* REQUIREMENT *
Keep only the lines from the top of the listing through the one with "The electrode is", and reproduce them unaltered.

* ENTRIES SUPPLIED *
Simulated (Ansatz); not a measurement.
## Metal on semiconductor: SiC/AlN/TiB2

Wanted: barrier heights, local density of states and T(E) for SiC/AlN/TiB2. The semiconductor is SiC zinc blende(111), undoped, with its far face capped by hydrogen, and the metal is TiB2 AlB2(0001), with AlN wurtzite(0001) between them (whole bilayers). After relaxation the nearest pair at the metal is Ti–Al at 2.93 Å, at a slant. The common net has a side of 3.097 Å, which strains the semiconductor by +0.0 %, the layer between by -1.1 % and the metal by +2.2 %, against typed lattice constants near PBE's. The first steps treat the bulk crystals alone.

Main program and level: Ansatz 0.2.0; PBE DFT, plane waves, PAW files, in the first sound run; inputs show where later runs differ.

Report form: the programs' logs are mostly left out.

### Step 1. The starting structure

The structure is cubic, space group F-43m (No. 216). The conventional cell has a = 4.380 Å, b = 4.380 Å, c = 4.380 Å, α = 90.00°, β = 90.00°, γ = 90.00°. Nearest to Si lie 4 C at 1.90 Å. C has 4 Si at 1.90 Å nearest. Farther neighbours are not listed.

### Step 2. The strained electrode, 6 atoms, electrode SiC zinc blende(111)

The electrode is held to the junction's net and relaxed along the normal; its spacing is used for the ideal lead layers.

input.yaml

* TASK RESULT *
Simulated (Ansatz); not a measurement.
## Metal on semiconductor: SiC/AlN/TiB2

Wanted: barrier heights, local density of states and T(E) for SiC/AlN/TiB2. The semiconductor is SiC zinc blende(111), undoped, with its far face capped by hydrogen, and the metal is TiB2 AlB2(0001), with AlN wurtzite(0001) between them (whole bilayers). After relaxation the nearest pair at the metal is Ti–Al at 2.93 Å, at a slant. The common net has a side of 3.097 Å, which strains the semiconductor by +0.0 %, the layer between by -1.1 % and the metal by +2.2 %, against typed lattice constants near PBE's. The first steps treat the bulk crystals alone.

Main program and level: Ansatz 0.2.0; PBE DFT, plane waves, PAW files, in the first sound run; inputs show where later runs differ.

Report form: the programs' logs are mostly left out.

### Step 1. The starting structure

The structure is cubic, space group F-43m (No. 216). The conventional cell has a = 4.380 Å, b = 4.380 Å, c = 4.380 Å, α = 90.00°, β = 90.00°, γ = 90.00°. Nearest to Si lie 4 C at 1.90 Å. C has 4 Si at 1.90 Å nearest. Farther neighbours are not listed.

### Step 2. The strained electrode, 6 atoms, electrode SiC zinc blende(111)

The electrode is held to the junction's net and relaxed along the normal; its spacing is used for the ideal lead layers.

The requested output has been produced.